------
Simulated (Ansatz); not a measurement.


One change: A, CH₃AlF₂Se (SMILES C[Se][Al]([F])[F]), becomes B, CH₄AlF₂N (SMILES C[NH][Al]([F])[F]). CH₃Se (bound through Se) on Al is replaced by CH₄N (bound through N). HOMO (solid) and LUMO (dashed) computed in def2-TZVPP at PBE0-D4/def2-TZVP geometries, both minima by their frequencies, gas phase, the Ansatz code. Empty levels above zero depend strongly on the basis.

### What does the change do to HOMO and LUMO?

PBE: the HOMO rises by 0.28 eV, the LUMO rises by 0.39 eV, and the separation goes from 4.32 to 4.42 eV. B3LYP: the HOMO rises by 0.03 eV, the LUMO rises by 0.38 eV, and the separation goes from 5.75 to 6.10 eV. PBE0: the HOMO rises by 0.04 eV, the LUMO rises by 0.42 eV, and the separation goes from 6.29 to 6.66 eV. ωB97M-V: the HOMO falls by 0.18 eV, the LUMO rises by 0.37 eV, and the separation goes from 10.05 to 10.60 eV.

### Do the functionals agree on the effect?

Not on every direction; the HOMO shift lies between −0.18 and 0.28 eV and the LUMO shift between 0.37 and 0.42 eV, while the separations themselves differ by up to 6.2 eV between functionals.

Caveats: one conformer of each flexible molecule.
------

§ **ACTIVITY**
Starting at the first line of the listing, retype every line up to and including the one with "### Do the functionals agree on the effect?".

§ **ANSWER SECTION**
Simulated (Ansatz); not a measurement.


One change: A, CH₃AlF₂Se (SMILES C[Se][Al]([F])[F]), becomes B, CH₄AlF₂N (SMILES C[NH][Al]([F])[F]). CH₃Se (bound through Se) on Al is replaced by CH₄N (bound through N). HOMO (solid) and LUMO (dashed) computed in def2-TZVPP at PBE0-D4/def2-TZVP geometries, both minima by their frequencies, gas phase, the Ansatz code. Empty levels above zero depend strongly on the basis.

### What does the change do to HOMO and LUMO?

PBE: the HOMO rises by 0.28 eV, the LUMO rises by 0.39 eV, and the separation goes from 4.32 to 4.42 eV. B3LYP: the HOMO rises by 0.03 eV, the LUMO rises by 0.38 eV, and the separation goes from 5.75 to 6.10 eV. PBE0: the HOMO rises by 0.04 eV, the LUMO rises by 0.42 eV, and the separation goes from 6.29 to 6.66 eV. ωB97M-V: the HOMO falls by 0.18 eV, the LUMO rises by 0.37 eV, and the separation goes from 10.05 to 10.60 eV.

### Do the functionals agree on the effect?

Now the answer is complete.